┌─ DATA EXTRACTS

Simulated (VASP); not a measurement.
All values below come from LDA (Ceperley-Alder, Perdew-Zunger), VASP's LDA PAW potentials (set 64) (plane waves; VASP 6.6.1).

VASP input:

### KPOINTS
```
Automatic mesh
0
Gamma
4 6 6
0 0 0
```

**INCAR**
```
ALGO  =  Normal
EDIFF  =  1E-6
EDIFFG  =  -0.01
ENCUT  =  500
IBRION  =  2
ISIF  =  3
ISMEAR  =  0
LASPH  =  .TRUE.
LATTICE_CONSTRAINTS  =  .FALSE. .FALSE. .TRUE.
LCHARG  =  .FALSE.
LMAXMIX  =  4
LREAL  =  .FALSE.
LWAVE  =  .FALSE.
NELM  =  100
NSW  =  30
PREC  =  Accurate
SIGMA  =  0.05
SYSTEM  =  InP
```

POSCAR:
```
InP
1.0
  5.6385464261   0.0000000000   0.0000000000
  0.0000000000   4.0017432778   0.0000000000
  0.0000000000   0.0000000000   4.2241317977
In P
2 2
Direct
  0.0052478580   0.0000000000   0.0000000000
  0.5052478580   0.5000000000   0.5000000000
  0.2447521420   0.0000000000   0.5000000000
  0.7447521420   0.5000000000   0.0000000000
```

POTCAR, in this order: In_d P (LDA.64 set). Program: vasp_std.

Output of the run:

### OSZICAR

└─

■ REQUIRED ACTION
Take the entries above and return only the lines from the one with "### KPOINTS" to the one with "Output of the", both included, unchanged.

■ PROBLEM SOLUTION
### KPOINTS
```
Automatic mesh
0
Gamma
4 6 6
0 0 0
```

**INCAR**
```
ALGO  =  Normal
EDIFF  =  1E-6
EDIFFG  =  -0.01
ENCUT  =  500
IBRION  =  2
ISIF  =  3
ISMEAR  =  0
LASPH  =  .TRUE.
LATTICE_CONSTRAINTS  =  .FALSE. .FALSE. .TRUE.
LCHARG  =  .FALSE.
LMAXMIX  =  4
LREAL  =  .FALSE.
LWAVE  =  .FALSE.
NELM  =  100
NSW  =  30
PREC  =  Accurate
SIGMA  =  0.05
SYSTEM  =  InP
```

POSCAR:
```
InP
1.0
  5.6385464261   0.0000000000   0.0000000000
  0.0000000000   4.0017432778   0.0000000000
  0.0000000000   0.0000000000   4.2241317977
In P
2 2
Direct
  0.0052478580   0.0000000000   0.0000000000
  0.5052478580   0.5000000000   0.5000000000
  0.2447521420   0.0000000000   0.5000000000
  0.7447521420   0.5000000000   0.0000000000
```

POTCAR, in this order: In_d P (LDA.64 set). Program: vasp_std.

Output of the run:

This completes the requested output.